Print every line below without adding or leaving out a single word.

•••••
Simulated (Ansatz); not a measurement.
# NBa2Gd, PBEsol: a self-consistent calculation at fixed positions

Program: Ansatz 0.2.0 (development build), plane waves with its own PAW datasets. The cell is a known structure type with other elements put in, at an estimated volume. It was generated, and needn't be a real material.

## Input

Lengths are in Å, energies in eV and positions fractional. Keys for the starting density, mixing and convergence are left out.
•••••

| RESPONSE |
Simulated (Ansatz); not a measurement.
# NBa2Gd, PBEsol: a self-consistent calculation at fixed positions

Program: Ansatz 0.2.0 (development build), plane waves with its own PAW datasets. The cell is a known structure type with other elements put in, at an estimated volume. It was generated, and needn't be a real material.

## Input

Lengths are in Å, energies in eV and positions fractional. Keys for the starting density, mixing and convergence are left out.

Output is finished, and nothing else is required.